##############################
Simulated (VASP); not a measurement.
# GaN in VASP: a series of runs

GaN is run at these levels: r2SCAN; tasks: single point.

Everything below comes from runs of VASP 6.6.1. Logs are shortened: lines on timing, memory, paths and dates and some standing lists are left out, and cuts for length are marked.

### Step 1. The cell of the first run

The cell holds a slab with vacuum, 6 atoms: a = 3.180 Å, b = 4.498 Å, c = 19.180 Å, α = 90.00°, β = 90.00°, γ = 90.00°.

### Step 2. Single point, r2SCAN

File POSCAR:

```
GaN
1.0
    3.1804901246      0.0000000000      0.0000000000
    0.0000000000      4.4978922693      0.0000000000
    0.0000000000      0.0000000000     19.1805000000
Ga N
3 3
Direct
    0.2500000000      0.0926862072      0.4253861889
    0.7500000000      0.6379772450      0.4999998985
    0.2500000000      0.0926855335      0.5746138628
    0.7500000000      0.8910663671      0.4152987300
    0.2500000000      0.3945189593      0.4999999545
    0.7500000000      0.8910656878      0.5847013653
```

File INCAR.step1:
##############################

**Assigned task**
Reproduce the lines of the entries above from the one with "GaN is run at" to the one with "### Step 1. The cell of the first run", both included, exactly and without any other line.

**Your response**
GaN is run at these levels: r2SCAN; tasks: single point.

Everything below comes from runs of VASP 6.6.1. Logs are shortened: lines on timing, memory, paths and dates and some standing lists are left out, and cuts for length are marked.

### Step 1. The cell of the first run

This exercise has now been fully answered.